Requirement
Exact copies of all the records are to be printed.

++++++++++++++++++++
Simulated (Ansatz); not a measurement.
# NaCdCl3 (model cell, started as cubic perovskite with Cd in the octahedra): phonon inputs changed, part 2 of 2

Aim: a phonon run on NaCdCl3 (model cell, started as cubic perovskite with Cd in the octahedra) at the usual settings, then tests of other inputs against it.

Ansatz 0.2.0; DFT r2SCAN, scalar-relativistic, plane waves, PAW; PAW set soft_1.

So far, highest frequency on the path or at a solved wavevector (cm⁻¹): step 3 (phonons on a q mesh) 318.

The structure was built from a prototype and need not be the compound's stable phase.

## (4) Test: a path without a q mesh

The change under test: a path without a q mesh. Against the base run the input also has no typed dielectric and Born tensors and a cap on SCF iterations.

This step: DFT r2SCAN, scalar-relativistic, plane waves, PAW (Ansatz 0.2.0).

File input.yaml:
++++++++++++++++++++

Answer area
Simulated (Ansatz); not a measurement.
# NaCdCl3 (model cell, started as cubic perovskite with Cd in the octahedra): phonon inputs changed, part 2 of 2

Aim: a phonon run on NaCdCl3 (model cell, started as cubic perovskite with Cd in the octahedra) at the usual settings, then tests of other inputs against it.

Ansatz 0.2.0; DFT r2SCAN, scalar-relativistic, plane waves, PAW; PAW set soft_1.

So far, highest frequency on the path or at a solved wavevector (cm⁻¹): step 3 (phonons on a q mesh) 318.

The structure was built from a prototype and need not be the compound's stable phase.

## (4) Test: a path without a q mesh

The change under test: a path without a q mesh. Against the base run the input also has no typed dielectric and Born tensors and a cap on SCF iterations.

This step: DFT r2SCAN, scalar-relativistic, plane waves, PAW (Ansatz 0.2.0).

File input.yaml:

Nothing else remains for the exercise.